● WORK INSTRUCTION: Your response must consist of the listing below, repeated exactly.

****

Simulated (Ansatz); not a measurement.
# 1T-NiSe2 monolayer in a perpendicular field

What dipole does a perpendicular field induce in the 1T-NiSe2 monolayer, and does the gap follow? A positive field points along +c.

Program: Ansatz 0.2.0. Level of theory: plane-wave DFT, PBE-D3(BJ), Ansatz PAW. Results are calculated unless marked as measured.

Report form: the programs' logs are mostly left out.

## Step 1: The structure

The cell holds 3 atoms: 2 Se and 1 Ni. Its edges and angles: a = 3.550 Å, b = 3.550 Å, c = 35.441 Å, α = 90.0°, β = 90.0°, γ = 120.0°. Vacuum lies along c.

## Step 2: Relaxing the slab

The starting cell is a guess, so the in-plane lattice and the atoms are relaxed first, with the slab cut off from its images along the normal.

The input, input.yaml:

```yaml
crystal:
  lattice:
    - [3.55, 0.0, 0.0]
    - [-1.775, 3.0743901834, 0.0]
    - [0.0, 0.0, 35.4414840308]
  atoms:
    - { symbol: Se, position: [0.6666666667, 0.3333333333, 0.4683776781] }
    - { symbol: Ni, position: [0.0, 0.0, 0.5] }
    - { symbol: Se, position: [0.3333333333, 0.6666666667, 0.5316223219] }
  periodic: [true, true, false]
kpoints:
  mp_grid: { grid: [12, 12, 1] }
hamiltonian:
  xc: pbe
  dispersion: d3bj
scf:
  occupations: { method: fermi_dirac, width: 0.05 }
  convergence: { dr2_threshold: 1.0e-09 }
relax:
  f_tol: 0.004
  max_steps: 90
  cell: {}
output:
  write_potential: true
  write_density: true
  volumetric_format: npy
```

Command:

****

● EXERCISE ANSWER:
Simulated (Ansatz); not a measurement.
# 1T-NiSe2 monolayer in a perpendicular field

What dipole does a perpendicular field induce in the 1T-NiSe2 monolayer, and does the gap follow? A positive field points along +c.

Program: Ansatz 0.2.0. Level of theory: plane-wave DFT, PBE-D3(BJ), Ansatz PAW. Results are calculated unless marked as measured.

Report form: the programs' logs are mostly left out.

## Step 1: The structure

The cell holds 3 atoms: 2 Se and 1 Ni. Its edges and angles: a = 3.550 Å, b = 3.550 Å, c = 35.441 Å, α = 90.0°, β = 90.0°, γ = 120.0°. Vacuum lies along c.

## Step 2: Relaxing the slab

The starting cell is a guess, so the in-plane lattice and the atoms are relaxed first, with the slab cut off from its images along the normal.

The input, input.yaml:

```yaml
crystal:
  lattice:
    - [3.55, 0.0, 0.0]
    - [-1.775, 3.0743901834, 0.0]
    - [0.0, 0.0, 35.4414840308]
  atoms:
    - { symbol: Se, position: [0.6666666667, 0.3333333333, 0.4683776781] }
    - { symbol: Ni, position: [0.0, 0.0, 0.5] }
    - { symbol: Se, position: [0.3333333333, 0.6666666667, 0.5316223219] }
  periodic: [true, true, false]
kpoints:
  mp_grid: { grid: [12, 12, 1] }
hamiltonian:
  xc: pbe
  dispersion: d3bj
scf:
  occupations: { method: fermi_dirac, width: 0.05 }
  convergence: { dr2_threshold: 1.0e-09 }
relax:
  f_tol: 0.004
  max_steps: 90
  cell: {}
output:
  write_potential: true
  write_density: true
  volumetric_format: npy
```

Command:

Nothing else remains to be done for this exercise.